REQUIREMENT: Reproduce exactly the lines that run from the start of the records below to the line with "Left: the surroundings", inclusive.

EXTRACTED DATA:
==================================================

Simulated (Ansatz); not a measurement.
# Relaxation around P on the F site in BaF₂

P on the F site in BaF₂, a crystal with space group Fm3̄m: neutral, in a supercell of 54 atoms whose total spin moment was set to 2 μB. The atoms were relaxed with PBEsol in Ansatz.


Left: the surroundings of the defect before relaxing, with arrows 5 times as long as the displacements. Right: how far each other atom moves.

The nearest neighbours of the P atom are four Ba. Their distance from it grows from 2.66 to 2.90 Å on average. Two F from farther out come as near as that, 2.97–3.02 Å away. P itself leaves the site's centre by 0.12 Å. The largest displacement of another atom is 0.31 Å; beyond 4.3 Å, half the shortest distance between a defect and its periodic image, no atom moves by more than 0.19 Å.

==================================================

RESPONSE:
Simulated (Ansatz); not a measurement.
# Relaxation around P on the F site in BaF₂

P on the F site in BaF₂, a crystal with space group Fm3̄m: neutral, in a supercell of 54 atoms whose total spin moment was set to 2 μB. The atoms were relaxed with PBEsol in Ansatz.


Left: the surroundings of the defect before relaxing, with arrows 5 times as long as the displacements. Right: how far each other atom moves.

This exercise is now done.